TASK ITEM:
Repeat the entries below exactly and in full.

EXCERPTED DATA:
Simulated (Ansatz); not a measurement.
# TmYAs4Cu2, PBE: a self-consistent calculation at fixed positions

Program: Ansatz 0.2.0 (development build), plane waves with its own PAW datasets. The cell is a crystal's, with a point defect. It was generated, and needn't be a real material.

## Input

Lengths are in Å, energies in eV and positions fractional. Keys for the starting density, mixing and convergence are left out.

RESPONSE AREA:
Simulated (Ansatz); not a measurement.
# TmYAs4Cu2, PBE: a self-consistent calculation at fixed positions

Program: Ansatz 0.2.0 (development build), plane waves with its own PAW datasets. The cell is a crystal's, with a point defect. It was generated, and needn't be a real material.

## Input

Lengths are in Å, energies in eV and positions fractional. Keys for the starting density, mixing and convergence are left out.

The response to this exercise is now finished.